=== Begin Enclosure ===
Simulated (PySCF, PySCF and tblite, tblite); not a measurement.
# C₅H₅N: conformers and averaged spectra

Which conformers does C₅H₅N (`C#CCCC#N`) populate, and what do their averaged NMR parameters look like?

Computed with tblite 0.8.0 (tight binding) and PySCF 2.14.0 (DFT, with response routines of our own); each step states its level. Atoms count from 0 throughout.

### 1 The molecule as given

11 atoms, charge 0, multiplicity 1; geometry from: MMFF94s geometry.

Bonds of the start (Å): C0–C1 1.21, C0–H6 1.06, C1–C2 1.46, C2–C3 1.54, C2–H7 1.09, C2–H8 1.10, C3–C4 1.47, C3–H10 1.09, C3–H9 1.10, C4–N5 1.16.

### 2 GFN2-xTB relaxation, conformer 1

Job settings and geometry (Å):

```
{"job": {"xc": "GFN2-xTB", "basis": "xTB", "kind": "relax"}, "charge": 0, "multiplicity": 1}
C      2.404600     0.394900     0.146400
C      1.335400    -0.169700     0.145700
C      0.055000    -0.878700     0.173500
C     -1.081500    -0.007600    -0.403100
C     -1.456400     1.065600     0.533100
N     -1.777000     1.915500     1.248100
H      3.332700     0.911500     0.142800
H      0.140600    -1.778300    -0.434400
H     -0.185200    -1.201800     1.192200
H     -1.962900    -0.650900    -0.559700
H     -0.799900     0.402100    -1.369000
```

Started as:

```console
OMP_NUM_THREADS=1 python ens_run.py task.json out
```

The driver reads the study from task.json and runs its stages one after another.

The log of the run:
=== End Enclosure ===

§ **Assignment**:
Give the exact lines, and only those, from the line containing "Job settings and" through the line containing "The driver reads" in the entries above.

§ **Result**:
Job settings and geometry (Å):

```
{"job": {"xc": "GFN2-xTB", "basis": "xTB", "kind": "relax"}, "charge": 0, "multiplicity": 1}
C      2.404600     0.394900     0.146400
C      1.335400    -0.169700     0.145700
C      0.055000    -0.878700     0.173500
C     -1.081500    -0.007600    -0.403100
C     -1.456400     1.065600     0.533100
N     -1.777000     1.915500     1.248100
H      3.332700     0.911500     0.142800
H      0.140600    -1.778300    -0.434400
H     -0.185200    -1.201800     1.192200
H     -1.962900    -0.650900    -0.559700
H     -0.799900     0.402100    -1.369000
```

Started as:

```console
OMP_NUM_THREADS=1 python ens_run.py task.json out
```

The driver reads the study from task.json and runs its stages one after another.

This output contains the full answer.